# WORK ORDER
Beneath this instruction is a listing; print exactly the lines in it starting at the line that contains "8.802 | +0.1417 |" and going through the line that contains "from the codes.".

[Start of section]

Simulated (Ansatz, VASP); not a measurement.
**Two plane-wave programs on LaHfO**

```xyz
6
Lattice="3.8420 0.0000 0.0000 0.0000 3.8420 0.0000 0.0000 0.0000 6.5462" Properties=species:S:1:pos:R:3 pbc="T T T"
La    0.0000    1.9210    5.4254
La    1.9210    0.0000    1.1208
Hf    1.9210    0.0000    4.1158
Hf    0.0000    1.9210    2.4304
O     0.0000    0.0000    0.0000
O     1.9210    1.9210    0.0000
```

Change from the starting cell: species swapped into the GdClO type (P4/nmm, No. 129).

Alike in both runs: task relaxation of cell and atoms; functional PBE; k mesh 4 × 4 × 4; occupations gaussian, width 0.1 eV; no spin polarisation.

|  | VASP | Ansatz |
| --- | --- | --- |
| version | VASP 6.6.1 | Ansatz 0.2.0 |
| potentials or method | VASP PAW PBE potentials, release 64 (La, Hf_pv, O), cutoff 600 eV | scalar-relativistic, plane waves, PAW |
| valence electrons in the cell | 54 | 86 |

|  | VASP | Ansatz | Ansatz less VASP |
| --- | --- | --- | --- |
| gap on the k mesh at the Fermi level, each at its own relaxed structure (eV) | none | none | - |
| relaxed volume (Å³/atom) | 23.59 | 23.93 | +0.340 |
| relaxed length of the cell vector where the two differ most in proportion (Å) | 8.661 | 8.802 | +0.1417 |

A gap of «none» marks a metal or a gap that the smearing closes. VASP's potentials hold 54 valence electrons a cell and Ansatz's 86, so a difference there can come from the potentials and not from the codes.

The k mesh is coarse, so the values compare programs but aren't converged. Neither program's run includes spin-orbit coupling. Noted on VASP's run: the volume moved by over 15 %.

[End of section]

# RESPONSE BOX
| relaxed length of the cell vector where the two differ most in proportion (Å) | 8.661 | 8.802 | +0.1417 |

A gap of «none» marks a metal or a gap that the smearing closes. VASP's potentials hold 54 valence electrons a cell and Ansatz's 86, so a difference there can come from the potentials and not from the codes.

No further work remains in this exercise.